(WORK TASK)
Reprint the listing. Every line must match the original exactly.

(MATERIAL SHOWN)
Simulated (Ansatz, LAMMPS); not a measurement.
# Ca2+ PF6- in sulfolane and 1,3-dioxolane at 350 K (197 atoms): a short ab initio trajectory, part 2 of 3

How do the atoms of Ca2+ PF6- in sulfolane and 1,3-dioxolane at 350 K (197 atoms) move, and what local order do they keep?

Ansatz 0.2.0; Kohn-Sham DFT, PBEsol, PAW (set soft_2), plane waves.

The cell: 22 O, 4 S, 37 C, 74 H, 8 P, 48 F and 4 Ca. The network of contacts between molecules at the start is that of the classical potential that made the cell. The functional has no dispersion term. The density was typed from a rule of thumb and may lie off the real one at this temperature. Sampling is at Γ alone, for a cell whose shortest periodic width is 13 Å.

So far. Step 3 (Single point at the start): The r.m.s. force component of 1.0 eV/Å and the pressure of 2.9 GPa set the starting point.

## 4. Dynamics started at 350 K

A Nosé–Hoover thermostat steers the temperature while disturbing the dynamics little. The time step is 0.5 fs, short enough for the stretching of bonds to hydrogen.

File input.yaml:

(EXERCISE OUTPUT)
Simulated (Ansatz, LAMMPS); not a measurement.
# Ca2+ PF6- in sulfolane and 1,3-dioxolane at 350 K (197 atoms): a short ab initio trajectory, part 2 of 3

How do the atoms of Ca2+ PF6- in sulfolane and 1,3-dioxolane at 350 K (197 atoms) move, and what local order do they keep?

Ansatz 0.2.0; Kohn-Sham DFT, PBEsol, PAW (set soft_2), plane waves.

The cell: 22 O, 4 S, 37 C, 74 H, 8 P, 48 F and 4 Ca. The network of contacts between molecules at the start is that of the classical potential that made the cell. The functional has no dispersion term. The density was typed from a rule of thumb and may lie off the real one at this temperature. Sampling is at Γ alone, for a cell whose shortest periodic width is 13 Å.

So far. Step 3 (Single point at the start): The r.m.s. force component of 1.0 eV/Å and the pressure of 2.9 GPa set the starting point.

## 4. Dynamics started at 350 K

A Nosé–Hoover thermostat steers the temperature while disturbing the dynamics little. The time step is 0.5 fs, short enough for the stretching of bonds to hydrogen.

File input.yaml:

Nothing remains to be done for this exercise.